ACTION ITEM
Word for word, repeat all of the entries.

THE DATA
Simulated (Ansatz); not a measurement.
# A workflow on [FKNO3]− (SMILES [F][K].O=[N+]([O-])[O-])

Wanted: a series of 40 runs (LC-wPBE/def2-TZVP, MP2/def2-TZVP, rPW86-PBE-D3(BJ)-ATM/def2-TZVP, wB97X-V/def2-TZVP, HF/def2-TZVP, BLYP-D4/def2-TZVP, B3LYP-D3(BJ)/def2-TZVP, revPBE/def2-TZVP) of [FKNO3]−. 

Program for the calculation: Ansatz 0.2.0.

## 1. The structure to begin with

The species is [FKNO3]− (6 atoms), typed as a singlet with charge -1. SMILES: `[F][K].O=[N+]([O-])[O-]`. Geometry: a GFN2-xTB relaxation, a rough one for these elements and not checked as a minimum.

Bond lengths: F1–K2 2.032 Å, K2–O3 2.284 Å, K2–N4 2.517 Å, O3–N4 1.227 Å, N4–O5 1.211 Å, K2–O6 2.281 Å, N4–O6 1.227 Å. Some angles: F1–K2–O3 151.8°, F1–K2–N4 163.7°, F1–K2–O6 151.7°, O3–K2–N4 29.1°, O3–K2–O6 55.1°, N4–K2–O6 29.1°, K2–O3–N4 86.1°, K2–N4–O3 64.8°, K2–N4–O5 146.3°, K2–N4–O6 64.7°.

YOUR RESPONSE
Simulated (Ansatz); not a measurement.
# A workflow on [FKNO3]− (SMILES [F][K].O=[N+]([O-])[O-])

Wanted: a series of 40 runs (LC-wPBE/def2-TZVP, MP2/def2-TZVP, rPW86-PBE-D3(BJ)-ATM/def2-TZVP, wB97X-V/def2-TZVP, HF/def2-TZVP, BLYP-D4/def2-TZVP, B3LYP-D3(BJ)/def2-TZVP, revPBE/def2-TZVP) of [FKNO3]−. 

Program for the calculation: Ansatz 0.2.0.

## 1. The structure to begin with

The species is [FKNO3]− (6 atoms), typed as a singlet with charge -1. SMILES: `[F][K].O=[N+]([O-])[O-]`. Geometry: a GFN2-xTB relaxation, a rough one for these elements and not checked as a minimum.

Bond lengths: F1–K2 2.032 Å, K2–O3 2.284 Å, K2–N4 2.517 Å, O3–N4 1.227 Å, N4–O5 1.211 Å, K2–O6 2.281 Å, N4–O6 1.227 Å. Some angles: F1–K2–O3 151.8°, F1–K2–N4 163.7°, F1–K2–O6 151.7°, O3–K2–N4 29.1°, O3–K2–O6 55.1°, N4–K2–O6 29.1°, K2–O3–N4 86.1°, K2–N4–O3 64.8°, K2–N4–O5 146.3°, K2–N4–O6 64.7°.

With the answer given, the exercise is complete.